Work request >>
Word for word, return the lines from the start of the entries below through the line that has "Energies are extrapolated to zero smearing.".

Data to examine >>
■ ■ ■ ■
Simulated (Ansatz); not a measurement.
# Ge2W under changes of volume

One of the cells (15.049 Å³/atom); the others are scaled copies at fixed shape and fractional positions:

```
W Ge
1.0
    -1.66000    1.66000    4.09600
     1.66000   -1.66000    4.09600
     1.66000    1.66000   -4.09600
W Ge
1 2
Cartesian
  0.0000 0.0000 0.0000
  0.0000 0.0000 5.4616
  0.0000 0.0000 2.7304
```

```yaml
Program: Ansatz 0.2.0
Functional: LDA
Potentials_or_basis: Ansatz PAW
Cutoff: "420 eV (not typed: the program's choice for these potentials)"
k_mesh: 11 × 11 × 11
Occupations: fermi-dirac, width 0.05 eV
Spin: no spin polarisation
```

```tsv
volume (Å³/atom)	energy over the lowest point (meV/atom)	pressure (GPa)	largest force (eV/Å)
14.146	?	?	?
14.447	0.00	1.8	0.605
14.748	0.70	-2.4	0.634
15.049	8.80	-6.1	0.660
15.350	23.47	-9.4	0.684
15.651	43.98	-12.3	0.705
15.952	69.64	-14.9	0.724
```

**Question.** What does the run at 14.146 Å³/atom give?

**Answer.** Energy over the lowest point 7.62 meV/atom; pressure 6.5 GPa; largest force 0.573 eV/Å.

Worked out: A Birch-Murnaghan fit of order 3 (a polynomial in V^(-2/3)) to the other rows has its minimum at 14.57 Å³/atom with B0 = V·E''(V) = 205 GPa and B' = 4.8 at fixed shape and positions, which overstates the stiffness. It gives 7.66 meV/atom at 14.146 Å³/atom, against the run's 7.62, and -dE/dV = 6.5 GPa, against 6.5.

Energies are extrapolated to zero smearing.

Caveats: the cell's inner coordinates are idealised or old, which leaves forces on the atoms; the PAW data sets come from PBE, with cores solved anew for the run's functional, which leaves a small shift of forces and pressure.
■ ■ ■ ■

Task response >>
Simulated (Ansatz); not a measurement.
# Ge2W under changes of volume

One of the cells (15.049 Å³/atom); the others are scaled copies at fixed shape and fractional positions:

```
W Ge
1.0
    -1.66000    1.66000    4.09600
     1.66000   -1.66000    4.09600
     1.66000    1.66000   -4.09600
W Ge
1 2
Cartesian
  0.0000 0.0000 0.0000
  0.0000 0.0000 5.4616
  0.0000 0.0000 2.7304
```

```yaml
Program: Ansatz 0.2.0
Functional: LDA
Potentials_or_basis: Ansatz PAW
Cutoff: "420 eV (not typed: the program's choice for these potentials)"
k_mesh: 11 × 11 × 11
Occupations: fermi-dirac, width 0.05 eV
Spin: no spin polarisation
```

```tsv
volume (Å³/atom)	energy over the lowest point (meV/atom)	pressure (GPa)	largest force (eV/Å)
14.146	?	?	?
14.447	0.00	1.8	0.605
14.748	0.70	-2.4	0.634
15.049	8.80	-6.1	0.660
15.350	23.47	-9.4	0.684
15.651	43.98	-12.3	0.705
15.952	69.64	-14.9	0.724
```

**Question.** What does the run at 14.146 Å³/atom give?

**Answer.** Energy over the lowest point 7.62 meV/atom; pressure 6.5 GPa; largest force 0.573 eV/Å.

Worked out: A Birch-Murnaghan fit of order 3 (a polynomial in V^(-2/3)) to the other rows has its minimum at 14.57 Å³/atom with B0 = V·E''(V) = 205 GPa and B' = 4.8 at fixed shape and positions, which overstates the stiffness. It gives 7.66 meV/atom at 14.146 Å³/atom, against the run's 7.62, and -dE/dV = 6.5 GPa, against 6.5.

Energies are extrapolated to zero smearing.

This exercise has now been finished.